# # # #
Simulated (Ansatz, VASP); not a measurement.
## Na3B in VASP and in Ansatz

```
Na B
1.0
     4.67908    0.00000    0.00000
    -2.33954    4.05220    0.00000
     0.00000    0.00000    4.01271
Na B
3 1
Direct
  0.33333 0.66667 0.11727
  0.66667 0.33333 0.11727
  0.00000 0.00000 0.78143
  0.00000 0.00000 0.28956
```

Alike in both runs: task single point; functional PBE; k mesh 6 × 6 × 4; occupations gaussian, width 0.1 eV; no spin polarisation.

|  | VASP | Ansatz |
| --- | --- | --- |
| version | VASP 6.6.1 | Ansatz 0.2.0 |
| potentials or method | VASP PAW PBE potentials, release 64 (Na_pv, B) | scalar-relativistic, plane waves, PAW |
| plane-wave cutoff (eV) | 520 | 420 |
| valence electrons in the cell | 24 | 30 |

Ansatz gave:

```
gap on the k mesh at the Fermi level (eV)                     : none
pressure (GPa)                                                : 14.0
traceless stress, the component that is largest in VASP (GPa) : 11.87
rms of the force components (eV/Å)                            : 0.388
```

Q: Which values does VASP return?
# # # #

Work request = Give back the material above exactly as it was given.

Task solution =
Simulated (Ansatz, VASP); not a measurement.
## Na3B in VASP and in Ansatz

```
Na B
1.0
     4.67908    0.00000    0.00000
    -2.33954    4.05220    0.00000
     0.00000    0.00000    4.01271
Na B
3 1
Direct
  0.33333 0.66667 0.11727
  0.66667 0.33333 0.11727
  0.00000 0.00000 0.78143
  0.00000 0.00000 0.28956
```

Alike in both runs: task single point; functional PBE; k mesh 6 × 6 × 4; occupations gaussian, width 0.1 eV; no spin polarisation.

|  | VASP | Ansatz |
| --- | --- | --- |
| version | VASP 6.6.1 | Ansatz 0.2.0 |
| potentials or method | VASP PAW PBE potentials, release 64 (Na_pv, B) | scalar-relativistic, plane waves, PAW |
| plane-wave cutoff (eV) | 520 | 420 |
| valence electrons in the cell | 24 | 30 |

Ansatz gave:

```
gap on the k mesh at the Fermi level (eV)                     : none
pressure (GPa)                                                : 14.0
traceless stress, the component that is largest in VASP (GPa) : 11.87
rms of the force components (eV/Å)                            : 0.388
```

Q: Which values does VASP return?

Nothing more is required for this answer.